* [Work task]
Up to and including the line containing "The cell was", please reproduce the lines of the listing below, starting from the top.

* [Data provided]
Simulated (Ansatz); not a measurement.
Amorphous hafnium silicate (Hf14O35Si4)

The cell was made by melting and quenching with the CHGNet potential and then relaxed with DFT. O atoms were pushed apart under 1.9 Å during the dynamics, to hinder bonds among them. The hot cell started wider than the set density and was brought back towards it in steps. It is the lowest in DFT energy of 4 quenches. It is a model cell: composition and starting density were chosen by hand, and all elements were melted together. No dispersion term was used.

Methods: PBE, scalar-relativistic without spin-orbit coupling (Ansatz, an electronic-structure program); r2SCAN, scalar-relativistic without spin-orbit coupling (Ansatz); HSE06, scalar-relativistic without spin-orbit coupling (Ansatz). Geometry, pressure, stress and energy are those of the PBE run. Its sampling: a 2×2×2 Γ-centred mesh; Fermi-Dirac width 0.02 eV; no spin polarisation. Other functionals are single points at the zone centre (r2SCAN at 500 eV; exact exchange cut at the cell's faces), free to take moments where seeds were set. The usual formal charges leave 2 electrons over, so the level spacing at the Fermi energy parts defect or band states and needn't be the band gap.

* [Exercise result]
Simulated (Ansatz); not a measurement.
Amorphous hafnium silicate (Hf14O35Si4)

The cell was made by melting and quenching with the CHGNet potential and then relaxed with DFT. O atoms were pushed apart under 1.9 Å during the dynamics, to hinder bonds among them. The hot cell started wider than the set density and was brought back towards it in steps. It is the lowest in DFT energy of 4 quenches. It is a model cell: composition and starting density were chosen by hand, and all elements were melted together. No dispersion term was used.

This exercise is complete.